◆ **Input data**:
....................

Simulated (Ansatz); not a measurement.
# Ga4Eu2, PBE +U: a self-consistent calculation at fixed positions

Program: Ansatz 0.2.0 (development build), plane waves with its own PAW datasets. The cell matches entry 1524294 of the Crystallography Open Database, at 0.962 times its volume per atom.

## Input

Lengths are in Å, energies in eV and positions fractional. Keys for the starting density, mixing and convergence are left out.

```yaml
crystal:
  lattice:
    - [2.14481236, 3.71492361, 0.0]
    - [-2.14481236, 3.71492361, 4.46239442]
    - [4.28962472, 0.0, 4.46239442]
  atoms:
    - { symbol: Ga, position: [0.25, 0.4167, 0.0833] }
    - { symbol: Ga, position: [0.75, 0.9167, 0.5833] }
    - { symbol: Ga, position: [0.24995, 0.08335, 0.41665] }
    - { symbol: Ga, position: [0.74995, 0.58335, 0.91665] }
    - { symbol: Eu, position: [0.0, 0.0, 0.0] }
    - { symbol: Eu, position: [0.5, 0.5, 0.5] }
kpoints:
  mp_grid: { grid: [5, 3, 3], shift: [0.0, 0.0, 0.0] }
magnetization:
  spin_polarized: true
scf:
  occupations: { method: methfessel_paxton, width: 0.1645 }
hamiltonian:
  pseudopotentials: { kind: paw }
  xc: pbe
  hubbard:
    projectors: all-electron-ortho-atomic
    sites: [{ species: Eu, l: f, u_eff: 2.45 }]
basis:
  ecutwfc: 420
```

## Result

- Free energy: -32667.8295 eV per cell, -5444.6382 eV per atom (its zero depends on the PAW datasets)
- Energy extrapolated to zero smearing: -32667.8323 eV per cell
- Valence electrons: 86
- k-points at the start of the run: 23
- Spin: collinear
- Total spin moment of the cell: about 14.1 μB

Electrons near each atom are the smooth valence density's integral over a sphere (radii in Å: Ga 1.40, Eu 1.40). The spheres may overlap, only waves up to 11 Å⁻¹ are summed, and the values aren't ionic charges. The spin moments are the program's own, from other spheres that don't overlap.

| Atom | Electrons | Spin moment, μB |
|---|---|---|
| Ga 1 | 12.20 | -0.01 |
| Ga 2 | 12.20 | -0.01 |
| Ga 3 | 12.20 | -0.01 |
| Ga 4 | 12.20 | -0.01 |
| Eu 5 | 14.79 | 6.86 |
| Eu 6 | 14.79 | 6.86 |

....................

◆ **Assignment**:
With the line containing "Lengths are in" as the last one, please set down exactly the lines of the records above from their very first line, and nothing more.

◆ **Answer box**:
Simulated (Ansatz); not a measurement.
# Ga4Eu2, PBE +U: a self-consistent calculation at fixed positions

Program: Ansatz 0.2.0 (development build), plane waves with its own PAW datasets. The cell matches entry 1524294 of the Crystallography Open Database, at 0.962 times its volume per atom.

## Input

Lengths are in Å, energies in eV and positions fractional. Keys for the starting density, mixing and convergence are left out.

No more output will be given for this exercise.